Word for word, repeat all of the entries below.

______________________________

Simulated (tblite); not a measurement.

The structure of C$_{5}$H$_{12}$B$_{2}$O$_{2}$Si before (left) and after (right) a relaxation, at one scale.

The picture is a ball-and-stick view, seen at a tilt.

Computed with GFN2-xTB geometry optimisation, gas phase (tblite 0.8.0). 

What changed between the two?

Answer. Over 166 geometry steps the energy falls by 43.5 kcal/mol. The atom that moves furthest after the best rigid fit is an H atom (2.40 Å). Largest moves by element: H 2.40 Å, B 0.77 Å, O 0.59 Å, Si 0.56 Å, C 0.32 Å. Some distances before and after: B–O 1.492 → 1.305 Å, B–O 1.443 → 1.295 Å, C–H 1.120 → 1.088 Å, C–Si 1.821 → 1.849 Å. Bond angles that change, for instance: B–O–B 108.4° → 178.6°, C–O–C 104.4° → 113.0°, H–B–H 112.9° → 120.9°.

______________________________

TASK RESPONSE =>
Simulated (tblite); not a measurement.

The structure of C$_{5}$H$_{12}$B$_{2}$O$_{2}$Si before (left) and after (right) a relaxation, at one scale.

The picture is a ball-and-stick view, seen at a tilt.

Computed with GFN2-xTB geometry optimisation, gas phase (tblite 0.8.0). 

What changed between the two?

Answer. Over 166 geometry steps the energy falls by 43.5 kcal/mol. The atom that moves furthest after the best rigid fit is an H atom (2.40 Å). Largest moves by element: H 2.40 Å, B 0.77 Å, O 0.59 Å, Si 0.56 Å, C 0.32 Å. Some distances before and after: B–O 1.492 → 1.305 Å, B–O 1.443 → 1.295 Å, C–H 1.120 → 1.088 Å, C–Si 1.821 → 1.849 Å. Bond angles that change, for instance: B–O–B 108.4° → 178.6°, C–O–C 104.4° → 113.0°, H–B–H 112.9° → 120.9°.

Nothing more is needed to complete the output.